* ACTIVITY *
The entire set of lines below should be copied exactly.

* STORED DATA *
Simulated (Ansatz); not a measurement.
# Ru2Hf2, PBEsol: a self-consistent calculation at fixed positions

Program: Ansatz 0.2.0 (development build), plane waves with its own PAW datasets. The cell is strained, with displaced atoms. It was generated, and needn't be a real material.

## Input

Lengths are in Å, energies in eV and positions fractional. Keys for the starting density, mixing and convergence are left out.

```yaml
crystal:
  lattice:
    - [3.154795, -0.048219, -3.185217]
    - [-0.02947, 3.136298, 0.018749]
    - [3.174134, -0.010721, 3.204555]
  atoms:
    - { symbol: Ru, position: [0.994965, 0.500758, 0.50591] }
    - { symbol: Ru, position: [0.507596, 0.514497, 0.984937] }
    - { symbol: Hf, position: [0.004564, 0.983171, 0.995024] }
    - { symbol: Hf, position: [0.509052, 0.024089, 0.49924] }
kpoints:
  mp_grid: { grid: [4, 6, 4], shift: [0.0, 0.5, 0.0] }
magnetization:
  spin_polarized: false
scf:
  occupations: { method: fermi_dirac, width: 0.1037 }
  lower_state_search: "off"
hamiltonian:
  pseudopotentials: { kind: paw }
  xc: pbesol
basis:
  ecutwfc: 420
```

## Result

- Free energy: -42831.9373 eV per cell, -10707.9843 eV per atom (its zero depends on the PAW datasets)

* RESPONSE *
Simulated (Ansatz); not a measurement.
# Ru2Hf2, PBEsol: a self-consistent calculation at fixed positions

Program: Ansatz 0.2.0 (development build), plane waves with its own PAW datasets. The cell is strained, with displaced atoms. It was generated, and needn't be a real material.

## Input

Lengths are in Å, energies in eV and positions fractional. Keys for the starting density, mixing and convergence are left out.

```yaml
crystal:
  lattice:
    - [3.154795, -0.048219, -3.185217]
    - [-0.02947, 3.136298, 0.018749]
    - [3.174134, -0.010721, 3.204555]
  atoms:
    - { symbol: Ru, position: [0.994965, 0.500758, 0.50591] }
    - { symbol: Ru, position: [0.507596, 0.514497, 0.984937] }
    - { symbol: Hf, position: [0.004564, 0.983171, 0.995024] }
    - { symbol: Hf, position: [0.509052, 0.024089, 0.49924] }
kpoints:
  mp_grid: { grid: [4, 6, 4], shift: [0.0, 0.5, 0.0] }
magnetization:
  spin_polarized: false
scf:
  occupations: { method: fermi_dirac, width: 0.1037 }
  lower_state_search: "off"
hamiltonian:
  pseudopotentials: { kind: paw }
  xc: pbesol
basis:
  ecutwfc: 420
```

## Result

- Free energy: -42831.9373 eV per cell, -10707.9843 eV per atom (its zero depends on the PAW datasets)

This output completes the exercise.